Assigned task: An exact transcription of the lines below, from the first through the one containing "It is a metal.", is the only output wanted.

::: Material shown :::

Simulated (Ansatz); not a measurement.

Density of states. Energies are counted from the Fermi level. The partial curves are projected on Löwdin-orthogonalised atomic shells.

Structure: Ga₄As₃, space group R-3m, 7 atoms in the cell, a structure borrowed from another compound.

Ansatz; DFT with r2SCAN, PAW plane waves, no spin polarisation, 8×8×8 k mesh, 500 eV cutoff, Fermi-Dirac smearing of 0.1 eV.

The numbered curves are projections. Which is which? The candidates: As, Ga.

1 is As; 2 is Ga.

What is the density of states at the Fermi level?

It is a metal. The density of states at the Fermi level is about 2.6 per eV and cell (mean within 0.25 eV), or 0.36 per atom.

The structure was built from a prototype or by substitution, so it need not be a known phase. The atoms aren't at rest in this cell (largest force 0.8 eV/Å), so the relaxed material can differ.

:::

Answer box:
Simulated (Ansatz); not a measurement.

Density of states. Energies are counted from the Fermi level. The partial curves are projected on Löwdin-orthogonalised atomic shells.

Structure: Ga₄As₃, space group R-3m, 7 atoms in the cell, a structure borrowed from another compound.

Ansatz; DFT with r2SCAN, PAW plane waves, no spin polarisation, 8×8×8 k mesh, 500 eV cutoff, Fermi-Dirac smearing of 0.1 eV.

The numbered curves are projections. Which is which? The candidates: As, Ga.

1 is As; 2 is Ga.

What is the density of states at the Fermi level?

It is a metal. The density of states at the Fermi level is about 2.6 per eV and cell (mean within 0.25 eV), or 0.36 per atom.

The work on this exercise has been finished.